> _Data for analysis_
:::::

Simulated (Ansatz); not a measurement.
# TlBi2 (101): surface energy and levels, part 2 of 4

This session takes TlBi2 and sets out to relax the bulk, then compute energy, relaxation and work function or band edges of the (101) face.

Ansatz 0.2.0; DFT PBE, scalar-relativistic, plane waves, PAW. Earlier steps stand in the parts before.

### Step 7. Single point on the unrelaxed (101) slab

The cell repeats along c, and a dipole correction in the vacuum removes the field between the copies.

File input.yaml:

:::::

> _Required action_
All of the data above should be set down word for word.

> _Your response_
Simulated (Ansatz); not a measurement.
# TlBi2 (101): surface energy and levels, part 2 of 4

This session takes TlBi2 and sets out to relax the bulk, then compute energy, relaxation and work function or band edges of the (101) face.

Ansatz 0.2.0; DFT PBE, scalar-relativistic, plane waves, PAW. Earlier steps stand in the parts before.

### Step 7. Single point on the unrelaxed (101) slab

The cell repeats along c, and a dipole correction in the vacuum removes the field between the copies.

File input.yaml:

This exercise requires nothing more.